**Work instruction**: In the listing below, repeat exactly every line from the first through the line containing "# I2Se4F10, r2SCAN: a", with nothing else.

**Information**:

○ ○ ○

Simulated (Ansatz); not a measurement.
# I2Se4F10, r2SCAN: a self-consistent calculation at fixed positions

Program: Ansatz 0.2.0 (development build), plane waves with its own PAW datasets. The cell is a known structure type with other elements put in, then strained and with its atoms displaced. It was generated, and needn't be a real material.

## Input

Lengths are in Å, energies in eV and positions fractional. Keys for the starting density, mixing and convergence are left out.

○ ○ ○

**Result**:
Simulated (Ansatz); not a measurement.
# I2Se4F10, r2SCAN: a self-consistent calculation at fixed positions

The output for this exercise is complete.